::: Recorded information

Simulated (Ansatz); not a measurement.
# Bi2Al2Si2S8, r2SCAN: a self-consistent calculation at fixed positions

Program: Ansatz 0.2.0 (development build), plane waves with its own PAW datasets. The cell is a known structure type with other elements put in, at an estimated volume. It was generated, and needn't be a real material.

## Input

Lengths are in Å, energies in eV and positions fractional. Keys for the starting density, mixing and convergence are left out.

::::::

» **Action item**
Output all of the records, keeping every word exact.

» **Written reply**
Simulated (Ansatz); not a measurement.
# Bi2Al2Si2S8, r2SCAN: a self-consistent calculation at fixed positions

Program: Ansatz 0.2.0 (development build), plane waves with its own PAW datasets. The cell is a known structure type with other elements put in, at an estimated volume. It was generated, and needn't be a real material.

## Input

Lengths are in Å, energies in eV and positions fractional. Keys for the starting density, mixing and convergence are left out.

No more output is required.